▶ [REQUIREMENT]
Would you repeat all the lines below, exactly as they stand?

-=-=-

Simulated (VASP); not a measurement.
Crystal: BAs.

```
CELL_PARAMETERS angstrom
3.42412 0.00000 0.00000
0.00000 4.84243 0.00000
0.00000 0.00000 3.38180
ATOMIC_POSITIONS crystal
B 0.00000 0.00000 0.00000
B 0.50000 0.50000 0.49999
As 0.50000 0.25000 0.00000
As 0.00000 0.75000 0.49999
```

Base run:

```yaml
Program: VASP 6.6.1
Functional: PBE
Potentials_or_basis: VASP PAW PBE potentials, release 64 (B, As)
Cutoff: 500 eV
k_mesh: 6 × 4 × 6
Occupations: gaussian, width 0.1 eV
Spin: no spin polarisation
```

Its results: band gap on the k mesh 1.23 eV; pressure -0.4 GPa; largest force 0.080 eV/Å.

-=-=-

▶ [EXERCISE RESULT]
Simulated (VASP); not a measurement.
Crystal: BAs.

```
CELL_PARAMETERS angstrom
3.42412 0.00000 0.00000
0.00000 4.84243 0.00000
0.00000 0.00000 3.38180
ATOMIC_POSITIONS crystal
B 0.00000 0.00000 0.00000
B 0.50000 0.50000 0.49999
As 0.50000 0.25000 0.00000
As 0.00000 0.75000 0.49999
```

Base run:

```yaml
Program: VASP 6.6.1
Functional: PBE
Potentials_or_basis: VASP PAW PBE potentials, release 64 (B, As)
Cutoff: 500 eV
k_mesh: 6 × 4 × 6
Occupations: gaussian, width 0.1 eV
Spin: no spin polarisation
```

Its results: band gap on the k mesh 1.23 eV; pressure -0.4 GPa; largest force 0.080 eV/Å.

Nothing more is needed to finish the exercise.